## Work instruction
Copy out all of the records. Keep every word exact.

## Recorded information
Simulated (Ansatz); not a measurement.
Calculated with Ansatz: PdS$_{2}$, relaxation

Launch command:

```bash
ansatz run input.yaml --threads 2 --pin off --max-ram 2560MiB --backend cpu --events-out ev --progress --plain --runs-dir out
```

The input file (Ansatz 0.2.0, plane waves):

## Task answer
Simulated (Ansatz); not a measurement.
Calculated with Ansatz: PdS$_{2}$, relaxation

Launch command:

```bash
ansatz run input.yaml --threads 2 --pin off --max-ram 2560MiB --backend cpu --events-out ev --progress --plain --runs-dir out
```

The input file (Ansatz 0.2.0, plane waves):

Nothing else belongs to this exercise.